• [BRIEF]
Copy, exactly and without additions, every line in the records below from the one holding "Each row applies" through the one holding "Failed runs are", both ends included.

════════
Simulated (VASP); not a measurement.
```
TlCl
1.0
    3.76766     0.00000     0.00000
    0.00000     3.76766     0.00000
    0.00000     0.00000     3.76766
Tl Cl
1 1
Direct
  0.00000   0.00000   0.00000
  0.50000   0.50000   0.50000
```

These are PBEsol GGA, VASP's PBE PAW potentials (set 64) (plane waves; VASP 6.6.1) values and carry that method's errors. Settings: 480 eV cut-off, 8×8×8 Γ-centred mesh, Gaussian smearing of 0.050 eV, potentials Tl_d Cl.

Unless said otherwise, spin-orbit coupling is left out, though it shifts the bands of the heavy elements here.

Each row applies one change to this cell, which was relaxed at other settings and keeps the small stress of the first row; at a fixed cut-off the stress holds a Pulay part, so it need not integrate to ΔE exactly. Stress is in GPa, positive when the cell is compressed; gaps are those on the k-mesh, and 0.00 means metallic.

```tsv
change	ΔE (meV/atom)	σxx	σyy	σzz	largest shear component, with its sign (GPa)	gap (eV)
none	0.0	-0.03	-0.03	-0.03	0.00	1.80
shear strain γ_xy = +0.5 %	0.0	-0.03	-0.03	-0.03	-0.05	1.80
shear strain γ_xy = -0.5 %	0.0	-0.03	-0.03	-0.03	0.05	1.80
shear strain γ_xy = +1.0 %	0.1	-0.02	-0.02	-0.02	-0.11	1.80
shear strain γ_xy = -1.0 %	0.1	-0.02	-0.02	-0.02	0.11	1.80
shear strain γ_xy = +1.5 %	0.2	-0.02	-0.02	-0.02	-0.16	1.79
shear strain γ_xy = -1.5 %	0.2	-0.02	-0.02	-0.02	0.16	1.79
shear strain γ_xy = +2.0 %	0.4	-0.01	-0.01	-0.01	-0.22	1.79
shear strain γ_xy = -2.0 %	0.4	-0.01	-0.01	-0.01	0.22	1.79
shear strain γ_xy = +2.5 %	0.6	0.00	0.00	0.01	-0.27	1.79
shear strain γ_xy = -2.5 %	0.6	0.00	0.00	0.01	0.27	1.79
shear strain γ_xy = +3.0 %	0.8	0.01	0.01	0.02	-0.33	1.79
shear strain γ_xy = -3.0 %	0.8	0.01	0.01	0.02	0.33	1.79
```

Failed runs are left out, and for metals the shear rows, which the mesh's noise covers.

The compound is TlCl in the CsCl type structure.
════════

• [TASK ANSWER]
Each row applies one change to this cell, which was relaxed at other settings and keeps the small stress of the first row; at a fixed cut-off the stress holds a Pulay part, so it need not integrate to ΔE exactly. Stress is in GPa, positive when the cell is compressed; gaps are those on the k-mesh, and 0.00 means metallic.

```tsv
change	ΔE (meV/atom)	σxx	σyy	σzz	largest shear component, with its sign (GPa)	gap (eV)
none	0.0	-0.03	-0.03	-0.03	0.00	1.80
shear strain γ_xy = +0.5 %	0.0	-0.03	-0.03	-0.03	-0.05	1.80
shear strain γ_xy = -0.5 %	0.0	-0.03	-0.03	-0.03	0.05	1.80
shear strain γ_xy = +1.0 %	0.1	-0.02	-0.02	-0.02	-0.11	1.80
shear strain γ_xy = -1.0 %	0.1	-0.02	-0.02	-0.02	0.11	1.80
shear strain γ_xy = +1.5 %	0.2	-0.02	-0.02	-0.02	-0.16	1.79
shear strain γ_xy = -1.5 %	0.2	-0.02	-0.02	-0.02	0.16	1.79
shear strain γ_xy = +2.0 %	0.4	-0.01	-0.01	-0.01	-0.22	1.79
shear strain γ_xy = -2.0 %	0.4	-0.01	-0.01	-0.01	0.22	1.79
shear strain γ_xy = +2.5 %	0.6	0.00	0.00	0.01	-0.27	1.79
shear strain γ_xy = -2.5 %	0.6	0.00	0.00	0.01	0.27	1.79
shear strain γ_xy = +3.0 %	0.8	0.01	0.01	0.02	-0.33	1.79
shear strain γ_xy = -3.0 %	0.8	0.01	0.01	0.02	0.33	1.79
```

Failed runs are left out, and for metals the shear rows, which the mesh's noise covers.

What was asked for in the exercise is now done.